Information shown -
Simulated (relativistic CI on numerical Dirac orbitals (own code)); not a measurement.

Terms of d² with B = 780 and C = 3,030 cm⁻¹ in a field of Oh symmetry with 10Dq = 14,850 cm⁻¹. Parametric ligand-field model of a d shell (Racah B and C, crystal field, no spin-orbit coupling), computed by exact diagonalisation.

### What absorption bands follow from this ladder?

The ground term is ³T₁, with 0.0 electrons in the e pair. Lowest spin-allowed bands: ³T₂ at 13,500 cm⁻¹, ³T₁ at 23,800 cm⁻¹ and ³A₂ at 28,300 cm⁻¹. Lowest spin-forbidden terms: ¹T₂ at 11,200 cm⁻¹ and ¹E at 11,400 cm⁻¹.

Work item - Copying word for word, give each line of the data above from the first one through the line containing "### What absorption", and nothing else.

Exercise output -
Simulated (relativistic CI on numerical Dirac orbitals (own code)); not a measurement.

Terms of d² with B = 780 and C = 3,030 cm⁻¹ in a field of Oh symmetry with 10Dq = 14,850 cm⁻¹. Parametric ligand-field model of a d shell (Racah B and C, crystal field, no spin-orbit coupling), computed by exact diagonalisation.

### What absorption bands follow from this ladder?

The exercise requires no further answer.